ASSIGNMENT.
Line by line, restate the material exactly.

====================

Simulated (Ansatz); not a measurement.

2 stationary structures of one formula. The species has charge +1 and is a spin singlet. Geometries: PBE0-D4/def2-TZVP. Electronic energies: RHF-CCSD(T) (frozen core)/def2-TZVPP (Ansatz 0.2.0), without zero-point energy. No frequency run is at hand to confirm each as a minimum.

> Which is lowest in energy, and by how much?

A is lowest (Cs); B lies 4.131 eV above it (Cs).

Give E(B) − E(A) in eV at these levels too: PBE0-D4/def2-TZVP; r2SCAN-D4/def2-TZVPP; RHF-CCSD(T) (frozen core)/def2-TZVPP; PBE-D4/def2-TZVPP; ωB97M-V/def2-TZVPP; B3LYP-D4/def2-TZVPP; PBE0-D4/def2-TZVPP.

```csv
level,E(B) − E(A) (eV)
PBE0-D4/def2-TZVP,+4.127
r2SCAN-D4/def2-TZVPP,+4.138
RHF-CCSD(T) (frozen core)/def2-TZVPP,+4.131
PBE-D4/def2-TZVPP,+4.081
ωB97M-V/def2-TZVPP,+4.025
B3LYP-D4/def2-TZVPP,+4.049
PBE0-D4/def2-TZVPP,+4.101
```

====================

WRITTEN SOLUTION.
Simulated (Ansatz); not a measurement.

2 stationary structures of one formula. The species has charge +1 and is a spin singlet. Geometries: PBE0-D4/def2-TZVP. Electronic energies: RHF-CCSD(T) (frozen core)/def2-TZVPP (Ansatz 0.2.0), without zero-point energy. No frequency run is at hand to confirm each as a minimum.

> Which is lowest in energy, and by how much?

A is lowest (Cs); B lies 4.131 eV above it (Cs).

Give E(B) − E(A) in eV at these levels too: PBE0-D4/def2-TZVP; r2SCAN-D4/def2-TZVPP; RHF-CCSD(T) (frozen core)/def2-TZVPP; PBE-D4/def2-TZVPP; ωB97M-V/def2-TZVPP; B3LYP-D4/def2-TZVPP; PBE0-D4/def2-TZVPP.

```csv
level,E(B) − E(A) (eV)
PBE0-D4/def2-TZVP,+4.127
r2SCAN-D4/def2-TZVPP,+4.138
RHF-CCSD(T) (frozen core)/def2-TZVPP,+4.131
PBE-D4/def2-TZVPP,+4.081
ωB97M-V/def2-TZVPP,+4.025
B3LYP-D4/def2-TZVPP,+4.049
PBE0-D4/def2-TZVPP,+4.101
```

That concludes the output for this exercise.